_RECORDS PROVIDED_
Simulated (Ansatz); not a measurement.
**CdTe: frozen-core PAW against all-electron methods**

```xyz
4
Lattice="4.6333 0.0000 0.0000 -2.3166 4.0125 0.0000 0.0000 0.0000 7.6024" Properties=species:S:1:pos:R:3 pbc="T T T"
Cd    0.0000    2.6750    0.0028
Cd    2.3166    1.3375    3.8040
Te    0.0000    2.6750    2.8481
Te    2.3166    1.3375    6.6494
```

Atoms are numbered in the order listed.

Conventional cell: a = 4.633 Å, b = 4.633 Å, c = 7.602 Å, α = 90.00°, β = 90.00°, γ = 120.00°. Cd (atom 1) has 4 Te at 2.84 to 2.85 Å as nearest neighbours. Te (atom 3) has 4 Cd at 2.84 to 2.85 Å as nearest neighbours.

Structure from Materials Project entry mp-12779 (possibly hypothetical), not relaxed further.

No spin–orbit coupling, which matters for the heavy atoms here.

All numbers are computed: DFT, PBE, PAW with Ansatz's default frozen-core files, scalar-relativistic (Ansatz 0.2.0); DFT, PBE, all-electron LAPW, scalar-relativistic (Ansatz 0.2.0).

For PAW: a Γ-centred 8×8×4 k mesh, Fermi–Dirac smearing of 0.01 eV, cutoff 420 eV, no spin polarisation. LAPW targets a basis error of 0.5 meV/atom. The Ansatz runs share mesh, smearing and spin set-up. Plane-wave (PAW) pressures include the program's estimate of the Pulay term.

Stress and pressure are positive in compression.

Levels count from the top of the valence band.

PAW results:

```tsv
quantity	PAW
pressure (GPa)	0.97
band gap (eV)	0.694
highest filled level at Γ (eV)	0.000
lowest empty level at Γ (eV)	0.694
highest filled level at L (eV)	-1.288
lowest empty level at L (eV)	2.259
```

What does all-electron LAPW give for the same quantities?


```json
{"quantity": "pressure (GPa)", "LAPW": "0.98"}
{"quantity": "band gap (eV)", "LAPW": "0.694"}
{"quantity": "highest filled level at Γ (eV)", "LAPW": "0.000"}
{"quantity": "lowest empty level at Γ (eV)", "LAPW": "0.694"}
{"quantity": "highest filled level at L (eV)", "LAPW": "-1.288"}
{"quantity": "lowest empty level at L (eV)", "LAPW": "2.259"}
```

_ASSIGNMENT_
Using the entries above, give back exactly the line containing "All numbers are", the line containing "Stress and pressure", and every line between them, and nothing else.

_EXERCISE RESULT_
All numbers are computed: DFT, PBE, PAW with Ansatz's default frozen-core files, scalar-relativistic (Ansatz 0.2.0); DFT, PBE, all-electron LAPW, scalar-relativistic (Ansatz 0.2.0).

For PAW: a Γ-centred 8×8×4 k mesh, Fermi–Dirac smearing of 0.01 eV, cutoff 420 eV, no spin polarisation. LAPW targets a basis error of 0.5 meV/atom. The Ansatz runs share mesh, smearing and spin set-up. Plane-wave (PAW) pressures include the program's estimate of the Pulay term.

Stress and pressure are positive in compression.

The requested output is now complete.